:: Action item ::
Reproduce the entries below exactly, but only from the line containing "The run is started by" to the line containing "Answer: As run", inclusive.

:: Provided material ::
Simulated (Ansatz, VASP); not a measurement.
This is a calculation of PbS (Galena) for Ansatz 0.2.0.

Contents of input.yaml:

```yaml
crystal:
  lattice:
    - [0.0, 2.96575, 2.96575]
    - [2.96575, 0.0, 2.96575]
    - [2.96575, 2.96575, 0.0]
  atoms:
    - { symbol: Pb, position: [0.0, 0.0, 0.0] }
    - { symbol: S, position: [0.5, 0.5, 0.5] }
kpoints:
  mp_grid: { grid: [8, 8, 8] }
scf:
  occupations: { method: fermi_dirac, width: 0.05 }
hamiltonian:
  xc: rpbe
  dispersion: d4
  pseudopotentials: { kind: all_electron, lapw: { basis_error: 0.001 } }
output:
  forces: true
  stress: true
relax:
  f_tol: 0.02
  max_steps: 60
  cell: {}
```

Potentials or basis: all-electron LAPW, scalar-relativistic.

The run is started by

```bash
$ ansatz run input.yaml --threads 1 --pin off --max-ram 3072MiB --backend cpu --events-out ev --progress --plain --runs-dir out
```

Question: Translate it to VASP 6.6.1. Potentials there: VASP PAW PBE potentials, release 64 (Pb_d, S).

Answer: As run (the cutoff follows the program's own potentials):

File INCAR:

:: Written reply ::
The run is started by

```bash
$ ansatz run input.yaml --threads 1 --pin off --max-ram 3072MiB --backend cpu --events-out ev --progress --plain --runs-dir out
```

Question: Translate it to VASP 6.6.1. Potentials there: VASP PAW PBE potentials, release 64 (Pb_d, S).

Answer: As run (the cutoff follows the program's own potentials):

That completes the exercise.